+ + + +
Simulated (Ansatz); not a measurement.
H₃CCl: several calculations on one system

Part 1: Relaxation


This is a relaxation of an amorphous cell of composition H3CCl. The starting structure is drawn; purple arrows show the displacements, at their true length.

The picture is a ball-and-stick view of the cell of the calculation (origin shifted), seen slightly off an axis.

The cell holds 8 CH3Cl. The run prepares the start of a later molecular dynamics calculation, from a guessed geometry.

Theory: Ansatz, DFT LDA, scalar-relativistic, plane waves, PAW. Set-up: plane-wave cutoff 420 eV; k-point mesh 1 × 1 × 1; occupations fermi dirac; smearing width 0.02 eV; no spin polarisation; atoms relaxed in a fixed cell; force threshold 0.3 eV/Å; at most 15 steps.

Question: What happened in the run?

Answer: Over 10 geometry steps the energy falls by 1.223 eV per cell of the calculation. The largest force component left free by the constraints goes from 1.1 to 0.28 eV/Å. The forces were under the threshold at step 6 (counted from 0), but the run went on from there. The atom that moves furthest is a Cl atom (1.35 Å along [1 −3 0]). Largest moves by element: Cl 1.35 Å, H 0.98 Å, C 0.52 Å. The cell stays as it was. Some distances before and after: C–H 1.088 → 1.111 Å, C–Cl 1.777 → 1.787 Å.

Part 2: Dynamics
+ + + +

WORK TASK —
Reproduce the material above exactly, beginning at its first line and ending with the line that holds "The cell holds". Include nothing else.

RESULT —
Simulated (Ansatz); not a measurement.
H₃CCl: several calculations on one system

Part 1: Relaxation


This is a relaxation of an amorphous cell of composition H3CCl. The starting structure is drawn; purple arrows show the displacements, at their true length.

The picture is a ball-and-stick view of the cell of the calculation (origin shifted), seen slightly off an axis.

The cell holds 8 CH3Cl. The run prepares the start of a later molecular dynamics calculation, from a guessed geometry.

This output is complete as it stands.